# [Exercise]
In full and without alteration, write out the lines below.

============

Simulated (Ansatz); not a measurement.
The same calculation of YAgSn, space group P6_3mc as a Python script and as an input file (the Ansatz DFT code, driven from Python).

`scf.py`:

============

# [Answer area]
Simulated (Ansatz); not a measurement.
The same calculation of YAgSn, space group P6_3mc as a Python script and as an input file (the Ansatz DFT code, driven from Python).

`scf.py`:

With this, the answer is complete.